_REQUIRED ACTION_
Starting with the first line and ending with the line that holds "G0W0 moves the", repeat the material exactly.

** Opening MATERIAL SUPPLIED block **
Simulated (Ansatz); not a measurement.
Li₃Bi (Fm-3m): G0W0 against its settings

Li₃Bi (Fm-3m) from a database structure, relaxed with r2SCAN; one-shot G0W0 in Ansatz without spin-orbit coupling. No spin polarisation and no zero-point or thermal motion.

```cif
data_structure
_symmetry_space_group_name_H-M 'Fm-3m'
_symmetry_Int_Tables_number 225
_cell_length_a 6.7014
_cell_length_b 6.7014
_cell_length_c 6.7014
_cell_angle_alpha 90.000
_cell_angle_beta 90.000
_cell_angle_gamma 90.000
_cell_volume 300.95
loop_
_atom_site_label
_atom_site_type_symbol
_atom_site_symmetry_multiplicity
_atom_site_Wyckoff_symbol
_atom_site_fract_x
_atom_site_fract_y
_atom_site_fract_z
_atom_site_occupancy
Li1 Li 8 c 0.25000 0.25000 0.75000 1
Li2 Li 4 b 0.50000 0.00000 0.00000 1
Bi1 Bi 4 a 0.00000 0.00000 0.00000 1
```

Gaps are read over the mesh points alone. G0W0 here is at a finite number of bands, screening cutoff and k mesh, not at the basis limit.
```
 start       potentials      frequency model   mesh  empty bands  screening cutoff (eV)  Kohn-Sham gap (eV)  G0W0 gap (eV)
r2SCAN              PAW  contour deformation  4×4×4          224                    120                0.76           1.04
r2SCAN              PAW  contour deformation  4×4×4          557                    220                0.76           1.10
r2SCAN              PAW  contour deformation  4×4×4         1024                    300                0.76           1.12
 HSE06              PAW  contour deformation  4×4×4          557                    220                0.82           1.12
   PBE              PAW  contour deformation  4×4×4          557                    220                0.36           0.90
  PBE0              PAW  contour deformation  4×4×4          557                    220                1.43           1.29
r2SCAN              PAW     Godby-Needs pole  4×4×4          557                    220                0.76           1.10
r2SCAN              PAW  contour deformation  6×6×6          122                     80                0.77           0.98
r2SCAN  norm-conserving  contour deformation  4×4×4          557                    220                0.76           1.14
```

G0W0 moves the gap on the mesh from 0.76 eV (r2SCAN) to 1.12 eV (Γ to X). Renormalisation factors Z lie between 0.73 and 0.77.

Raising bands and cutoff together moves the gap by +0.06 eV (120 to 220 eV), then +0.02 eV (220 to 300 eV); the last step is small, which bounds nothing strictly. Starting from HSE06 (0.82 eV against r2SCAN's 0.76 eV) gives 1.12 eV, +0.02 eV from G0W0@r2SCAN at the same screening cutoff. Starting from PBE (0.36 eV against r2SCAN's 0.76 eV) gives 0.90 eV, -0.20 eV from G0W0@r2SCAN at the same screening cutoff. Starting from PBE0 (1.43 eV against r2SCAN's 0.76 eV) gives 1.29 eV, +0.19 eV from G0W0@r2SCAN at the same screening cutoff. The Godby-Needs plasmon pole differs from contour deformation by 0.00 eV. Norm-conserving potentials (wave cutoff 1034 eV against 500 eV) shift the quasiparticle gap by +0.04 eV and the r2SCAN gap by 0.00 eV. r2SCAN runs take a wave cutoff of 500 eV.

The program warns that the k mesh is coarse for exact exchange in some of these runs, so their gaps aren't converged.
** Closing MATERIAL SUPPLIED block **

_REPLY_
Simulated (Ansatz); not a measurement.
Li₃Bi (Fm-3m): G0W0 against its settings

Li₃Bi (Fm-3m) from a database structure, relaxed with r2SCAN; one-shot G0W0 in Ansatz without spin-orbit coupling. No spin polarisation and no zero-point or thermal motion.

```cif
data_structure
_symmetry_space_group_name_H-M 'Fm-3m'
_symmetry_Int_Tables_number 225
_cell_length_a 6.7014
_cell_length_b 6.7014
_cell_length_c 6.7014
_cell_angle_alpha 90.000
_cell_angle_beta 90.000
_cell_angle_gamma 90.000
_cell_volume 300.95
loop_
_atom_site_label
_atom_site_type_symbol
_atom_site_symmetry_multiplicity
_atom_site_Wyckoff_symbol
_atom_site_fract_x
_atom_site_fract_y
_atom_site_fract_z
_atom_site_occupancy
Li1 Li 8 c 0.25000 0.25000 0.75000 1
Li2 Li 4 b 0.50000 0.00000 0.00000 1
Bi1 Bi 4 a 0.00000 0.00000 0.00000 1
```

Gaps are read over the mesh points alone. G0W0 here is at a finite number of bands, screening cutoff and k mesh, not at the basis limit.
```
 start       potentials      frequency model   mesh  empty bands  screening cutoff (eV)  Kohn-Sham gap (eV)  G0W0 gap (eV)
r2SCAN              PAW  contour deformation  4×4×4          224                    120                0.76           1.04
r2SCAN              PAW  contour deformation  4×4×4          557                    220                0.76           1.10
r2SCAN              PAW  contour deformation  4×4×4         1024                    300                0.76           1.12
 HSE06              PAW  contour deformation  4×4×4          557                    220                0.82           1.12
   PBE              PAW  contour deformation  4×4×4          557                    220                0.36           0.90
  PBE0              PAW  contour deformation  4×4×4          557                    220                1.43           1.29
r2SCAN              PAW     Godby-Needs pole  4×4×4          557                    220                0.76           1.10
r2SCAN              PAW  contour deformation  6×6×6          122                     80                0.77           0.98
r2SCAN  norm-conserving  contour deformation  4×4×4          557                    220                0.76           1.14
```

G0W0 moves the gap on the mesh from 0.76 eV (r2SCAN) to 1.12 eV (Γ to X). Renormalisation factors Z lie between 0.73 and 0.77.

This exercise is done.